ACTION ITEM: Please retype the material beneath this task exactly, starting with its first line and finishing with the line containing "# P4In, BLYP: a".

Segment Start: SOURCE INFORMATION
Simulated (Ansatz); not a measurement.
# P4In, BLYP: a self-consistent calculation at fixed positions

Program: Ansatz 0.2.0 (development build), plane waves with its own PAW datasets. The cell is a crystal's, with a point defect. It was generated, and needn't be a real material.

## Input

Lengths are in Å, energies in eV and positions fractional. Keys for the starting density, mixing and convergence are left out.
Segment End: SOURCE INFORMATION

EXPECTED ANSWER:
Simulated (Ansatz); not a measurement.
# P4In, BLYP: a self-consistent calculation at fixed positions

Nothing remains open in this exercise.